# [STUDY MATERIAL]
%%

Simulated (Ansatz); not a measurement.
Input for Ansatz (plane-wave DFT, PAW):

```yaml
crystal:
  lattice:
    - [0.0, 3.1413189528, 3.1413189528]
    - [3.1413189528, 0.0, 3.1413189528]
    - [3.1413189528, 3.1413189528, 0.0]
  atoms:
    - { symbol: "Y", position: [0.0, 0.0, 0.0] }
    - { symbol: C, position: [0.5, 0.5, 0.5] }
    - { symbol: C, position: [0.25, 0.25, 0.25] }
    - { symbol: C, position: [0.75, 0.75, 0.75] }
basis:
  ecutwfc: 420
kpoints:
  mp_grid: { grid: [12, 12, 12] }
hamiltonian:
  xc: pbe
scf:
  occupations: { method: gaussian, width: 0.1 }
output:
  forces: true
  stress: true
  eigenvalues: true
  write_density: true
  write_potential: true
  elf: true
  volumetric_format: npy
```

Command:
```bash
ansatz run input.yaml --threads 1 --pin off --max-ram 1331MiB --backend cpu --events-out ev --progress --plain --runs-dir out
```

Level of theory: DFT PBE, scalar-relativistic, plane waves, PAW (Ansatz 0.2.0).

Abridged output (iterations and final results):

%%

# [ASSIGNMENT]
Restate the data above word for word.

# [EXERCISE RESULT]
Simulated (Ansatz); not a measurement.
Input for Ansatz (plane-wave DFT, PAW):

```yaml
crystal:
  lattice:
    - [0.0, 3.1413189528, 3.1413189528]
    - [3.1413189528, 0.0, 3.1413189528]
    - [3.1413189528, 3.1413189528, 0.0]
  atoms:
    - { symbol: "Y", position: [0.0, 0.0, 0.0] }
    - { symbol: C, position: [0.5, 0.5, 0.5] }
    - { symbol: C, position: [0.25, 0.25, 0.25] }
    - { symbol: C, position: [0.75, 0.75, 0.75] }
basis:
  ecutwfc: 420
kpoints:
  mp_grid: { grid: [12, 12, 12] }
hamiltonian:
  xc: pbe
scf:
  occupations: { method: gaussian, width: 0.1 }
output:
  forces: true
  stress: true
  eigenvalues: true
  write_density: true
  write_potential: true
  elf: true
  volumetric_format: npy
```

Command:
```bash
ansatz run input.yaml --threads 1 --pin off --max-ram 1331MiB --backend cpu --events-out ev --progress --plain --runs-dir out
```

Level of theory: DFT PBE, scalar-relativistic, plane waves, PAW (Ansatz 0.2.0).

Abridged output (iterations and final results):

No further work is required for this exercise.